■ **Work task**
Every line below between the one holding "Stress tensor (GPa, compression" and the one holding "Levels at points", inclusive, should be copied exactly, and no other line.

────────────────────

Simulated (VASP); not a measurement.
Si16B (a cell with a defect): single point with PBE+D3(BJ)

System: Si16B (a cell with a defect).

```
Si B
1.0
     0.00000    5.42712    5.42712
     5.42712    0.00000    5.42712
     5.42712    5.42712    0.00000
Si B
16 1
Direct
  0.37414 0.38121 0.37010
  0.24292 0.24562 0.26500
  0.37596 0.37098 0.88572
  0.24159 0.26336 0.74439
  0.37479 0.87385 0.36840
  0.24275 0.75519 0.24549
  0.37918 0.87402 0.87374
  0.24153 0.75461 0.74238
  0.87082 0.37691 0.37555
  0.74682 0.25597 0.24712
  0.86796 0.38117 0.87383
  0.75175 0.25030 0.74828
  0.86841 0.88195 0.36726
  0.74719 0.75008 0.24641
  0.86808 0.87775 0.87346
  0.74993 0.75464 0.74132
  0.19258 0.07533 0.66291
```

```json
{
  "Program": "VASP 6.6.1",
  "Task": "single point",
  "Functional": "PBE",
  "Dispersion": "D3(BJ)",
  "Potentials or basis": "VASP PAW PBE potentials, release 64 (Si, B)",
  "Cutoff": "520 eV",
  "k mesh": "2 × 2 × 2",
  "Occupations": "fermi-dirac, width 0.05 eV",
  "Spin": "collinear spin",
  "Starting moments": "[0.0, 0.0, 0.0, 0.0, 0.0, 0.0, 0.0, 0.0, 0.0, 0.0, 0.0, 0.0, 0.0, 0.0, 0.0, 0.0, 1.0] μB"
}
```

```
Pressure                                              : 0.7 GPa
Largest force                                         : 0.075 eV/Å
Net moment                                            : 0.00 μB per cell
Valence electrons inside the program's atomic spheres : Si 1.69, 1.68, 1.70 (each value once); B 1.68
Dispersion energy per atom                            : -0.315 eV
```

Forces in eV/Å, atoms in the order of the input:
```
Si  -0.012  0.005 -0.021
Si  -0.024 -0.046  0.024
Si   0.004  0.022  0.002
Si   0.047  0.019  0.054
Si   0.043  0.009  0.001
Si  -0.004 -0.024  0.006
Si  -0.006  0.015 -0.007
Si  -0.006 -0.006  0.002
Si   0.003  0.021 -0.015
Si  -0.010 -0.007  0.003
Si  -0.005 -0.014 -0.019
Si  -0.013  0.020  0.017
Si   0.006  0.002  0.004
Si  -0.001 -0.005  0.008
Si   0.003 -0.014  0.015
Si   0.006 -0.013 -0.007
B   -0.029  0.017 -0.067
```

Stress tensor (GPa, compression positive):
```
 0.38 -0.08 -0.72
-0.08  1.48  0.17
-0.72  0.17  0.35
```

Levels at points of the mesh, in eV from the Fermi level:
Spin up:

────────────────────

■ **Written response**
Stress tensor (GPa, compression positive):
```
 0.38 -0.08 -0.72
-0.08  1.48  0.17
-0.72  0.17  0.35
```

Levels at points of the mesh, in eV from the Fermi level:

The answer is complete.